ACTIVITY:
Look below for the lines from the one with "(2) Predict the band gap on the k mesh." to the one with "(2) 1.55 eV (least direct gap 2.34 eV).", and copy exactly those lines, both ends included.

DATA TO EXAMINE:
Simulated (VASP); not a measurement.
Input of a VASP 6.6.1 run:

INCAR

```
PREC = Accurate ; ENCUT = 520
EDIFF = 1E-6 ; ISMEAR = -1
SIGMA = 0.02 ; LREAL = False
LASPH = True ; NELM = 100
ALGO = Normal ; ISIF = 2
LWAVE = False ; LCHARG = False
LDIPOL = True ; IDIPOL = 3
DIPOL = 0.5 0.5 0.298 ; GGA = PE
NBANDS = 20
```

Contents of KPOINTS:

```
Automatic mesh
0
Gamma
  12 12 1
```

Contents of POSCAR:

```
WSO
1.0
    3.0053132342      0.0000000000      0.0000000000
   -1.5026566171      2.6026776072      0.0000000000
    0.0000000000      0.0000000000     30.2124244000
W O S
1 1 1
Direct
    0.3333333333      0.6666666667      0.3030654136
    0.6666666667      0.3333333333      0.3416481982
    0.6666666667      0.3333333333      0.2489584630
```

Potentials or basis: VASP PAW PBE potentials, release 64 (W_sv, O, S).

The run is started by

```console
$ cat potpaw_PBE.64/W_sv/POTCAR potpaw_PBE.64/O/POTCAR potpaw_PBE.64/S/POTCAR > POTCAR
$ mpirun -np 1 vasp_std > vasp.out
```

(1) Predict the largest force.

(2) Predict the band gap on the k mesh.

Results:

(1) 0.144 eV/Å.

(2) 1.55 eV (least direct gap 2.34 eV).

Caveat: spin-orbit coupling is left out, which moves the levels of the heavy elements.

YOUR RESPONSE:
(2) Predict the band gap on the k mesh.

Results:

(1) 0.144 eV/Å.

(2) 1.55 eV (least direct gap 2.34 eV).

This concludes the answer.